- Activity -
The lines from the first line of the entries through the line containing "Program: Ansatz 0.2.0" are to be repeated exactly, with both of those lines included.

- Data extract -
Start of Block
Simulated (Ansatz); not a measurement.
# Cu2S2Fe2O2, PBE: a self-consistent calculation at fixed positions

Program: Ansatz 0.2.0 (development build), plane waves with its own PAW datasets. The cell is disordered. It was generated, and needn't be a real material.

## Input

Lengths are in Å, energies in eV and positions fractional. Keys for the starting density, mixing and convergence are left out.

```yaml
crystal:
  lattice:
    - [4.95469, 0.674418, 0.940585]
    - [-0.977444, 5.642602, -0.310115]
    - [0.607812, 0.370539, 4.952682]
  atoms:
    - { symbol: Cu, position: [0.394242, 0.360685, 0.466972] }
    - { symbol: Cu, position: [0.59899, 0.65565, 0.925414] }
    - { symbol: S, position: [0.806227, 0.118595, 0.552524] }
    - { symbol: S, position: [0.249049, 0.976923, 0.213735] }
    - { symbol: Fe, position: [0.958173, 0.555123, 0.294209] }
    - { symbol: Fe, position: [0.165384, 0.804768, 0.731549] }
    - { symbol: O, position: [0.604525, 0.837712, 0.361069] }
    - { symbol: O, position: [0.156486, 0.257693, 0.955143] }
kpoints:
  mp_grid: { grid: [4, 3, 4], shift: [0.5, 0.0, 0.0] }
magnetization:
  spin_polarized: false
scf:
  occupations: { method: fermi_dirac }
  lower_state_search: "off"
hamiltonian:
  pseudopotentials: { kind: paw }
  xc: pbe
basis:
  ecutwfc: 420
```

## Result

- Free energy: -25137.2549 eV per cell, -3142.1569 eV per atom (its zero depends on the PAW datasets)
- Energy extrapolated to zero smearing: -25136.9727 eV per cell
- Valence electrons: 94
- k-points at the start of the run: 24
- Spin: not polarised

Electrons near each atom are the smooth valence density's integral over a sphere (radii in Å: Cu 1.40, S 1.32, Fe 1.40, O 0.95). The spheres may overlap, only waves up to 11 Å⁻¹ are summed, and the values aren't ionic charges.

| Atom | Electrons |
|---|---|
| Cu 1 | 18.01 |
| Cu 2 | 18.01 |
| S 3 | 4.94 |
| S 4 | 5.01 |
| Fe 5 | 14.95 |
End of Block

- Reply -
Simulated (Ansatz); not a measurement.
# Cu2S2Fe2O2, PBE: a self-consistent calculation at fixed positions

Program: Ansatz 0.2.0 (development build), plane waves with its own PAW datasets. The cell is disordered. It was generated, and needn't be a real material.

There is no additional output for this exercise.